=== Begin Enclosure ===

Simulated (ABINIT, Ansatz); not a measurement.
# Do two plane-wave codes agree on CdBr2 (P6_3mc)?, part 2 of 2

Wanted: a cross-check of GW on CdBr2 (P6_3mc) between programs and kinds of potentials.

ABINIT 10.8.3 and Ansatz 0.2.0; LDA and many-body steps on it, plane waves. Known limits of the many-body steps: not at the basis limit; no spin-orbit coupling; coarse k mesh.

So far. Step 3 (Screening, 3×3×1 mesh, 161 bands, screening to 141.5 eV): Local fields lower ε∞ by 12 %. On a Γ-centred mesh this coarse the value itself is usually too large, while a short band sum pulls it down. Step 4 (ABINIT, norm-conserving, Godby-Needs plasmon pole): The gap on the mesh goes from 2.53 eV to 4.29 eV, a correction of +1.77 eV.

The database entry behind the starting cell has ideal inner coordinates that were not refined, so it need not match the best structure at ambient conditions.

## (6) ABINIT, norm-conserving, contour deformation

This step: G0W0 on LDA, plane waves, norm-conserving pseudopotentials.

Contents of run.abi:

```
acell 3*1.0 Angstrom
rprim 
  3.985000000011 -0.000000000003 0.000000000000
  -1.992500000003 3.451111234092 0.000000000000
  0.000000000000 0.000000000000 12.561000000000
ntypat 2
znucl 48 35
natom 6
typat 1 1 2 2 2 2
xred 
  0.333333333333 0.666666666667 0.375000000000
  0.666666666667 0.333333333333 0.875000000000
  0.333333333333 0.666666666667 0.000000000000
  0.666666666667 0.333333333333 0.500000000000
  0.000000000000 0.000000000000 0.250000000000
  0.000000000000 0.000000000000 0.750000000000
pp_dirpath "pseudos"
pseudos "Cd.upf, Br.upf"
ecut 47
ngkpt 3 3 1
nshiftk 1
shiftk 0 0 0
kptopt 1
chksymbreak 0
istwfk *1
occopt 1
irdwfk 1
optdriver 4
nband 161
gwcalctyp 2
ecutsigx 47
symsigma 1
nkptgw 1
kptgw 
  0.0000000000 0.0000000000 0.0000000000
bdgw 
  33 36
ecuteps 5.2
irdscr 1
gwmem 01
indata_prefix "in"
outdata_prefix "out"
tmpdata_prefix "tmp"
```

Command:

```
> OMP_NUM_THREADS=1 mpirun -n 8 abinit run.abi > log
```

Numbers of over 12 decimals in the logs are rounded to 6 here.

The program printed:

=== End Enclosure ===

WORK REQUEST
Everything from the first line of the records above to the line containing "ABINIT 10.8.3 and", inclusive, should be repeated exactly; leave out the rest.

ANSWER BOX
Simulated (ABINIT, Ansatz); not a measurement.
# Do two plane-wave codes agree on CdBr2 (P6_3mc)?, part 2 of 2

Wanted: a cross-check of GW on CdBr2 (P6_3mc) between programs and kinds of potentials.

ABINIT 10.8.3 and Ansatz 0.2.0; LDA and many-body steps on it, plane waves. Known limits of the many-body steps: not at the basis limit; no spin-orbit coupling; coarse k mesh.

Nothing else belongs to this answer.